*** Data listing Section Begins ***

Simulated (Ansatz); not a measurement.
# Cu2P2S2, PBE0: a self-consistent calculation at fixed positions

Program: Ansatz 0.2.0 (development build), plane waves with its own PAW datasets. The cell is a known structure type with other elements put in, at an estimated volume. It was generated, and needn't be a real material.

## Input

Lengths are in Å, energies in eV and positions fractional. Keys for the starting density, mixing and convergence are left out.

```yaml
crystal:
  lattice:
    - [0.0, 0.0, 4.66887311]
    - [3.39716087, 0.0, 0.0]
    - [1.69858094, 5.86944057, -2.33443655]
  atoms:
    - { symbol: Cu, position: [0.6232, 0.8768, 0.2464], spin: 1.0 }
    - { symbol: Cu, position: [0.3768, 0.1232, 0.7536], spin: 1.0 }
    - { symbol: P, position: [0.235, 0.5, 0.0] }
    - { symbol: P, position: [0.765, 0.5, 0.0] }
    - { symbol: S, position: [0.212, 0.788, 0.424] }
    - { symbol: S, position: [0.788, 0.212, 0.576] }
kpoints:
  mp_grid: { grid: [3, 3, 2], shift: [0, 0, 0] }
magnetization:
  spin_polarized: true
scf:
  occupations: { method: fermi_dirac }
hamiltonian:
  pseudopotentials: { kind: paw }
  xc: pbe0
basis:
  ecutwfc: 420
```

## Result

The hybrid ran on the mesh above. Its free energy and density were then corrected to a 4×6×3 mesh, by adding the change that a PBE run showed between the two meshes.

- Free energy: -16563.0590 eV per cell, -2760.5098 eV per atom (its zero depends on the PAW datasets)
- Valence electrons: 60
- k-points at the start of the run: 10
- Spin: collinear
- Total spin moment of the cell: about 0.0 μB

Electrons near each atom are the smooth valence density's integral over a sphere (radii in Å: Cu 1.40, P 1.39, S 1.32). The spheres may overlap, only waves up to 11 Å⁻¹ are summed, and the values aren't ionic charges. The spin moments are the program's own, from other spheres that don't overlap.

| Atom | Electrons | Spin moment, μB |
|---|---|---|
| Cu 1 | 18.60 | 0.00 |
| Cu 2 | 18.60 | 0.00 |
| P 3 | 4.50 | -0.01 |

*** Data listing Section Ends ***

Action item
Write down exactly the span of lines above from the one containing "moment, μB |" to the one containing "2 | 18.60 | 0.00 |", both ends included.

Reply
| Atom | Electrons | Spin moment, μB |
|---|---|---|
| Cu 1 | 18.60 | 0.00 |
| Cu 2 | 18.60 | 0.00 |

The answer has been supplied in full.